(EXCERPTED DATA begins)
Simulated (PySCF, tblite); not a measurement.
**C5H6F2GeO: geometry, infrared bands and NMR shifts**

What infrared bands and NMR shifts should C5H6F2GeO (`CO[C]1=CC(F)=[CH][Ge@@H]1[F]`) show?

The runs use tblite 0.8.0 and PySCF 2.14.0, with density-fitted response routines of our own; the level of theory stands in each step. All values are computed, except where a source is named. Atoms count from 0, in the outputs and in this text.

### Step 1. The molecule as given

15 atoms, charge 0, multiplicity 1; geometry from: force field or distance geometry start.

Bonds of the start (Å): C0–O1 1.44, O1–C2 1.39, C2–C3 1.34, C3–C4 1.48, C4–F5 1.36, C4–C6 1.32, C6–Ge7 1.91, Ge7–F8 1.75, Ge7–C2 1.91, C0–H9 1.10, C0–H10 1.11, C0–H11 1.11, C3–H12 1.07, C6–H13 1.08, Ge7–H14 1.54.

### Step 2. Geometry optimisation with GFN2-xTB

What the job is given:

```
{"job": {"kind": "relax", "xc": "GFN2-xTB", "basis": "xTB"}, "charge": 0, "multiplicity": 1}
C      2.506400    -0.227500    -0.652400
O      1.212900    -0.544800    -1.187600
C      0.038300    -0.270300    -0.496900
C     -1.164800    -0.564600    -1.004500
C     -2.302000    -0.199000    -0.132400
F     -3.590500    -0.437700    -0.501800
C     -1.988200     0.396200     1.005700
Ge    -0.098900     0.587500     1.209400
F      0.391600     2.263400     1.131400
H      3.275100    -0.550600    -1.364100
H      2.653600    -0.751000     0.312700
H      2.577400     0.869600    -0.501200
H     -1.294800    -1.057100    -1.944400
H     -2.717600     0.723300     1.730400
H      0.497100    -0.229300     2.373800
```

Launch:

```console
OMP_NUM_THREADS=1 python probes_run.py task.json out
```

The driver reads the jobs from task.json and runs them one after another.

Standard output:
(EXCERPTED DATA ends)

• [EXERCISE]: Where the listing above has a line with "and NMR shifts**", start there, and output every line exactly through the line with "The driver reads", which is also included.

• [WRITTEN REPLY]:
**C5H6F2GeO: geometry, infrared bands and NMR shifts**

What infrared bands and NMR shifts should C5H6F2GeO (`CO[C]1=CC(F)=[CH][Ge@@H]1[F]`) show?

The runs use tblite 0.8.0 and PySCF 2.14.0, with density-fitted response routines of our own; the level of theory stands in each step. All values are computed, except where a source is named. Atoms count from 0, in the outputs and in this text.

### Step 1. The molecule as given

15 atoms, charge 0, multiplicity 1; geometry from: force field or distance geometry start.

Bonds of the start (Å): C0–O1 1.44, O1–C2 1.39, C2–C3 1.34, C3–C4 1.48, C4–F5 1.36, C4–C6 1.32, C6–Ge7 1.91, Ge7–F8 1.75, Ge7–C2 1.91, C0–H9 1.10, C0–H10 1.11, C0–H11 1.11, C3–H12 1.07, C6–H13 1.08, Ge7–H14 1.54.

### Step 2. Geometry optimisation with GFN2-xTB

What the job is given:

```
{"job": {"kind": "relax", "xc": "GFN2-xTB", "basis": "xTB"}, "charge": 0, "multiplicity": 1}
C      2.506400    -0.227500    -0.652400
O      1.212900    -0.544800    -1.187600
C      0.038300    -0.270300    -0.496900
C     -1.164800    -0.564600    -1.004500
C     -2.302000    -0.199000    -0.132400
F     -3.590500    -0.437700    -0.501800
C     -1.988200     0.396200     1.005700
Ge    -0.098900     0.587500     1.209400
F      0.391600     2.263400     1.131400
H      3.275100    -0.550600    -1.364100
H      2.653600    -0.751000     0.312700
H      2.577400     0.869600    -0.501200
H     -1.294800    -1.057100    -1.944400
H     -2.717600     0.723300     1.730400
H      0.497100    -0.229300     2.373800
```

Launch:

```console
OMP_NUM_THREADS=1 python probes_run.py task.json out
```

The driver reads the jobs from task.json and runs them one after another.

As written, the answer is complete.